■ **Raw data**:
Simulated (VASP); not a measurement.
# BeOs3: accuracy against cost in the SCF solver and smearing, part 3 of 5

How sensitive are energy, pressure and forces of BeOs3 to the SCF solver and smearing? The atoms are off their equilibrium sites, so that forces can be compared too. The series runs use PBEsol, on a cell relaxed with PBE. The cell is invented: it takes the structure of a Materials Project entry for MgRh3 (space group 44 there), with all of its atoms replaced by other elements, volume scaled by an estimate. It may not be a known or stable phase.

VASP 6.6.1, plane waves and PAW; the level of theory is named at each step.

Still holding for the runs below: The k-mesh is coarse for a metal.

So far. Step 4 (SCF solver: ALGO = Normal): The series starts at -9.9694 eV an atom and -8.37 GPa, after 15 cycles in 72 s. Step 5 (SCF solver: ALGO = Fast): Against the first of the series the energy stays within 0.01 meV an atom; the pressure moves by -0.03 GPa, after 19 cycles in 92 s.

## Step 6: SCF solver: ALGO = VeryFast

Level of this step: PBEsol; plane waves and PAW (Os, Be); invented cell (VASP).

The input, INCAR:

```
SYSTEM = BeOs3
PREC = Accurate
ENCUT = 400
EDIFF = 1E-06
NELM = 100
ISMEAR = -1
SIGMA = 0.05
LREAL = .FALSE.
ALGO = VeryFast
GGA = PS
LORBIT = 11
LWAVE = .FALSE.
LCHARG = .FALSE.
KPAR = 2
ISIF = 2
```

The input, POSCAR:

■ **Work order**: The full listing needs to be transcribed exactly.

■ **Exercise solution**:
Simulated (VASP); not a measurement.
# BeOs3: accuracy against cost in the SCF solver and smearing, part 3 of 5

How sensitive are energy, pressure and forces of BeOs3 to the SCF solver and smearing? The atoms are off their equilibrium sites, so that forces can be compared too. The series runs use PBEsol, on a cell relaxed with PBE. The cell is invented: it takes the structure of a Materials Project entry for MgRh3 (space group 44 there), with all of its atoms replaced by other elements, volume scaled by an estimate. It may not be a known or stable phase.

VASP 6.6.1, plane waves and PAW; the level of theory is named at each step.

Still holding for the runs below: The k-mesh is coarse for a metal.

So far. Step 4 (SCF solver: ALGO = Normal): The series starts at -9.9694 eV an atom and -8.37 GPa, after 15 cycles in 72 s. Step 5 (SCF solver: ALGO = Fast): Against the first of the series the energy stays within 0.01 meV an atom; the pressure moves by -0.03 GPa, after 19 cycles in 92 s.

## Step 6: SCF solver: ALGO = VeryFast

Level of this step: PBEsol; plane waves and PAW (Os, Be); invented cell (VASP).

The input, INCAR:

```
SYSTEM = BeOs3
PREC = Accurate
ENCUT = 400
EDIFF = 1E-06
NELM = 100
ISMEAR = -1
SIGMA = 0.05
LREAL = .FALSE.
ALGO = VeryFast
GGA = PS
LORBIT = 11
LWAVE = .FALSE.
LCHARG = .FALSE.
KPAR = 2
ISIF = 2
```

The input, POSCAR:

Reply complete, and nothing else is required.